RECORDED INFORMATION
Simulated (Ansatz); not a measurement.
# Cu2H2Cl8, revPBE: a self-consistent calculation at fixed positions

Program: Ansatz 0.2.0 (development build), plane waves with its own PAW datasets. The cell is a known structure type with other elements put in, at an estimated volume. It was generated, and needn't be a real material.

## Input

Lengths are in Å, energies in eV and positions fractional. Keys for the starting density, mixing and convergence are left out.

ACTION ITEM
What's required is that all of the material be returned exactly.

WRITTEN RESPONSE
Simulated (Ansatz); not a measurement.
# Cu2H2Cl8, revPBE: a self-consistent calculation at fixed positions

Program: Ansatz 0.2.0 (development build), plane waves with its own PAW datasets. The cell is a known structure type with other elements put in, at an estimated volume. It was generated, and needn't be a real material.

## Input

Lengths are in Å, energies in eV and positions fractional. Keys for the starting density, mixing and convergence are left out.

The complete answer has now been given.